- _Brief_
An exact copy of the listing below is required.

- _Data extracts_
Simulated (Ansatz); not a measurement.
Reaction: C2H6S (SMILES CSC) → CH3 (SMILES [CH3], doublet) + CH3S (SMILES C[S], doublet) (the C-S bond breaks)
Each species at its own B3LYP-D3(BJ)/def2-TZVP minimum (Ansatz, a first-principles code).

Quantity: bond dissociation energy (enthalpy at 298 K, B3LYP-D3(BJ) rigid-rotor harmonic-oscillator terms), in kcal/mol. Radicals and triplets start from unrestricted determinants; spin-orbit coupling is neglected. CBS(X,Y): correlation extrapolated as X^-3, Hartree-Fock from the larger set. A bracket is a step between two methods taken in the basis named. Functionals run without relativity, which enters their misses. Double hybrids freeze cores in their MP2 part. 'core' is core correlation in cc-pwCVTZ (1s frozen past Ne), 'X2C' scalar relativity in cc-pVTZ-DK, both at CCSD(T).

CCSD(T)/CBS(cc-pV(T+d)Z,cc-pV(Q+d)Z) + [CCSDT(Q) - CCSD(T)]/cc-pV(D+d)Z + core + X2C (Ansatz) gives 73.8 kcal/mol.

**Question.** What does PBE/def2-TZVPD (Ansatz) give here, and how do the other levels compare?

- _Written answer_
Simulated (Ansatz); not a measurement.
Reaction: C2H6S (SMILES CSC) → CH3 (SMILES [CH3], doublet) + CH3S (SMILES C[S], doublet) (the C-S bond breaks)
Each species at its own B3LYP-D3(BJ)/def2-TZVP minimum (Ansatz, a first-principles code).

Quantity: bond dissociation energy (enthalpy at 298 K, B3LYP-D3(BJ) rigid-rotor harmonic-oscillator terms), in kcal/mol. Radicals and triplets start from unrestricted determinants; spin-orbit coupling is neglected. CBS(X,Y): correlation extrapolated as X^-3, Hartree-Fock from the larger set. A bracket is a step between two methods taken in the basis named. Functionals run without relativity, which enters their misses. Double hybrids freeze cores in their MP2 part. 'core' is core correlation in cc-pwCVTZ (1s frozen past Ne), 'X2C' scalar relativity in cc-pVTZ-DK, both at CCSD(T).

CCSD(T)/CBS(cc-pV(T+d)Z,cc-pV(Q+d)Z) + [CCSDT(Q) - CCSD(T)]/cc-pV(D+d)Z + core + X2C (Ansatz) gives 73.8 kcal/mol.

**Question.** What does PBE/def2-TZVPD (Ansatz) give here, and how do the other levels compare?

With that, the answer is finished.